===

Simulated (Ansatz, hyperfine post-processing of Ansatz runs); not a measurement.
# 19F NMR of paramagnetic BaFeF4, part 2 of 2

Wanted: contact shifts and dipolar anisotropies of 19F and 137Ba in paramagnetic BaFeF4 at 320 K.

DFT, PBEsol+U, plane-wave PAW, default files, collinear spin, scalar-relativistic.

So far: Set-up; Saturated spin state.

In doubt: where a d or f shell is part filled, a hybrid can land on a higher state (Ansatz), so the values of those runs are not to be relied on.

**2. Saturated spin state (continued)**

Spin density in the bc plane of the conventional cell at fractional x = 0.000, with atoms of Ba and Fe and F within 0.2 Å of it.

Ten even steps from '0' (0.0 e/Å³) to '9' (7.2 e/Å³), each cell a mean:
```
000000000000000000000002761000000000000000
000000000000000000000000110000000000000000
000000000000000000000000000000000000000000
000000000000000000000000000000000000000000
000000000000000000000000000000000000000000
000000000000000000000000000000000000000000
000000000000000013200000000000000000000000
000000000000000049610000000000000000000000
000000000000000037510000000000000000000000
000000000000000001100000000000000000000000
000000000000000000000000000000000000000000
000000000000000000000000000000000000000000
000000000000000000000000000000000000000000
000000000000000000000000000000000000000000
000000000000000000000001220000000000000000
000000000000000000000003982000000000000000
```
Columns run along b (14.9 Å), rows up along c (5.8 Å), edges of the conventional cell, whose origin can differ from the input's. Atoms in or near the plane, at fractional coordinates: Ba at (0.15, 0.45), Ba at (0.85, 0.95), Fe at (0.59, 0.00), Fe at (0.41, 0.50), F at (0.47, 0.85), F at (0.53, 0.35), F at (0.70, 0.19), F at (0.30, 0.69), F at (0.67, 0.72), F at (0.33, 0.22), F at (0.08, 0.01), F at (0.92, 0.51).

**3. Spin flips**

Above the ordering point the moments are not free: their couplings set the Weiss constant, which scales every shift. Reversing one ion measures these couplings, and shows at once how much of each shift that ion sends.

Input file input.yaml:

===

• [Work item]:
Starting at the first line of the data above, please restate word for word every line up to and including the one that holds "So far: Set-up; Saturated spin state.", and add nothing else.

• [Task output]:
Simulated (Ansatz, hyperfine post-processing of Ansatz runs); not a measurement.
# 19F NMR of paramagnetic BaFeF4, part 2 of 2

Wanted: contact shifts and dipolar anisotropies of 19F and 137Ba in paramagnetic BaFeF4 at 320 K.

DFT, PBEsol+U, plane-wave PAW, default files, collinear spin, scalar-relativistic.

So far: Set-up; Saturated spin state.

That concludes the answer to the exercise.